### Activity
These entries are to be set down again exactly.

--

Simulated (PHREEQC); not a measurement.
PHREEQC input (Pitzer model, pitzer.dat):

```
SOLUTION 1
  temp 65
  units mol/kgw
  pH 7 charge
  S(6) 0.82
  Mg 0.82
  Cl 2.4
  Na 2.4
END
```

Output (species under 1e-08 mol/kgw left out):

--

### Response area
Simulated (PHREEQC); not a measurement.
PHREEQC input (Pitzer model, pitzer.dat):

```
SOLUTION 1
  temp 65
  units mol/kgw
  pH 7 charge
  S(6) 0.82
  Mg 0.82
  Cl 2.4
  Na 2.4
END
```

Output (species under 1e-08 mol/kgw left out):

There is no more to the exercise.